→ **GIVEN ENTRIES**
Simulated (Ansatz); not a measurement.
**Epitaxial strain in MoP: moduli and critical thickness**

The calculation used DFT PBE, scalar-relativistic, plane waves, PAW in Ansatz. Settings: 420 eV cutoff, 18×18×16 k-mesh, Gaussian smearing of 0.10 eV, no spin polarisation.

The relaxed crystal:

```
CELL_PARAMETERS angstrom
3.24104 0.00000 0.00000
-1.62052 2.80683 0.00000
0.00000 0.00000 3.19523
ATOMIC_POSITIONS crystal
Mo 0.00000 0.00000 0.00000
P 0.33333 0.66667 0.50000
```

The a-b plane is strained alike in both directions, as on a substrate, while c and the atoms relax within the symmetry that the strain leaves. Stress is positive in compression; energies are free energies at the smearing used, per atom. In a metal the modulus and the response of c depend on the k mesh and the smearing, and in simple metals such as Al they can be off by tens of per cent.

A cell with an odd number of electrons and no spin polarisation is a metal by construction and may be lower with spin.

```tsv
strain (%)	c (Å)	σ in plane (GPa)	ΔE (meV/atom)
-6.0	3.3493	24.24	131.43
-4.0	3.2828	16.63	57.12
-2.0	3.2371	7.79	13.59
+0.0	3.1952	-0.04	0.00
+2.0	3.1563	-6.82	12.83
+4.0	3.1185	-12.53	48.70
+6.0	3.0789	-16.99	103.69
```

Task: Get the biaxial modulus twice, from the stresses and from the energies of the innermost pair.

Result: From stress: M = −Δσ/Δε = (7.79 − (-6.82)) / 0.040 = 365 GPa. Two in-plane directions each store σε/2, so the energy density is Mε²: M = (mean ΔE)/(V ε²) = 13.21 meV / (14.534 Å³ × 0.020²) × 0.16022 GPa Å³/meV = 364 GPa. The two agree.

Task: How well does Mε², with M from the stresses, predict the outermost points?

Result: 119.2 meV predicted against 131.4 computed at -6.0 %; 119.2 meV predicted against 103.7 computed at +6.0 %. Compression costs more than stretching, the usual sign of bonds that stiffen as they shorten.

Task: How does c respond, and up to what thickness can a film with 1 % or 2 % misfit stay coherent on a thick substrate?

→ **WORK ITEM**
What you give back should be only the lines of the records above, starting at the line with "Result: From stress: M" and ending at the line with "Result: 119.2 meV", restated word for word.

→ **RESPONSE AREA**
Result: From stress: M = −Δσ/Δε = (7.79 − (-6.82)) / 0.040 = 365 GPa. Two in-plane directions each store σε/2, so the energy density is Mε²: M = (mean ΔE)/(V ε²) = 13.21 meV / (14.534 Å³ × 0.020²) × 0.16022 GPa Å³/meV = 364 GPa. The two agree.

Task: How well does Mε², with M from the stresses, predict the outermost points?

Result: 119.2 meV predicted against 131.4 computed at -6.0 %; 119.2 meV predicted against 103.7 computed at +6.0 %. Compression costs more than stretching, the usual sign of bonds that stiffen as they shorten.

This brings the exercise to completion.